== Data for review ==

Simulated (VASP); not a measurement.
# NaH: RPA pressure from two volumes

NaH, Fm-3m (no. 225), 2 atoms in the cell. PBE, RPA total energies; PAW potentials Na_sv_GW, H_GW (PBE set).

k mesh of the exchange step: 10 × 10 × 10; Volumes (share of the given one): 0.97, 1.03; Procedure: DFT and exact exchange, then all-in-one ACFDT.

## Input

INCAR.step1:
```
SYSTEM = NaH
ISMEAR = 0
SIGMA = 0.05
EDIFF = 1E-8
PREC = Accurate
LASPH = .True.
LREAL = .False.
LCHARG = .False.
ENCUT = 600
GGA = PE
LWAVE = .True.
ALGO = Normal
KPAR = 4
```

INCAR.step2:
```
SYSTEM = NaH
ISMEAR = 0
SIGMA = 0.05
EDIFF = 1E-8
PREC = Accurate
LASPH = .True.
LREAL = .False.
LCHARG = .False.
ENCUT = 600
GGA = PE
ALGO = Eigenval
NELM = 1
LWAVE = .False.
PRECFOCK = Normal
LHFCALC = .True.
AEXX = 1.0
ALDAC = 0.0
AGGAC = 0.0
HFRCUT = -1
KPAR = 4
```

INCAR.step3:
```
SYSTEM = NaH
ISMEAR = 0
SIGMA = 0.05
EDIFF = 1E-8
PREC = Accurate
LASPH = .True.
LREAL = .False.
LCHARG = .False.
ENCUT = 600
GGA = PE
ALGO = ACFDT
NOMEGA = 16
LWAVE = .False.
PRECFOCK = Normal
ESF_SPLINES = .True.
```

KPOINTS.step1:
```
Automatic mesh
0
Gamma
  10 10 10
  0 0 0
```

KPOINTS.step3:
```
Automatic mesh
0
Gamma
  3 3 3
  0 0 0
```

===

Work order -> Verbatim and in full, return the listing above.

Task result ->
Simulated (VASP); not a measurement.
# NaH: RPA pressure from two volumes

NaH, Fm-3m (no. 225), 2 atoms in the cell. PBE, RPA total energies; PAW potentials Na_sv_GW, H_GW (PBE set).

k mesh of the exchange step: 10 × 10 × 10; Volumes (share of the given one): 0.97, 1.03; Procedure: DFT and exact exchange, then all-in-one ACFDT.

## Input

INCAR.step1:
```
SYSTEM = NaH
ISMEAR = 0
SIGMA = 0.05
EDIFF = 1E-8
PREC = Accurate
LASPH = .True.
LREAL = .False.
LCHARG = .False.
ENCUT = 600
GGA = PE
LWAVE = .True.
ALGO = Normal
KPAR = 4
```

INCAR.step2:
```
SYSTEM = NaH
ISMEAR = 0
SIGMA = 0.05
EDIFF = 1E-8
PREC = Accurate
LASPH = .True.
LREAL = .False.
LCHARG = .False.
ENCUT = 600
GGA = PE
ALGO = Eigenval
NELM = 1
LWAVE = .False.
PRECFOCK = Normal
LHFCALC = .True.
AEXX = 1.0
ALDAC = 0.0
AGGAC = 0.0
HFRCUT = -1
KPAR = 4
```

INCAR.step3:
```
SYSTEM = NaH
ISMEAR = 0
SIGMA = 0.05
EDIFF = 1E-8
PREC = Accurate
LASPH = .True.
LREAL = .False.
LCHARG = .False.
ENCUT = 600
GGA = PE
ALGO = ACFDT
NOMEGA = 16
LWAVE = .False.
PRECFOCK = Normal
ESF_SPLINES = .True.
```

KPOINTS.step1:
```
Automatic mesh
0
Gamma
  10 10 10
  0 0 0
```

KPOINTS.step3:
```
Automatic mesh
0
Gamma
  3 3 3
  0 0 0
```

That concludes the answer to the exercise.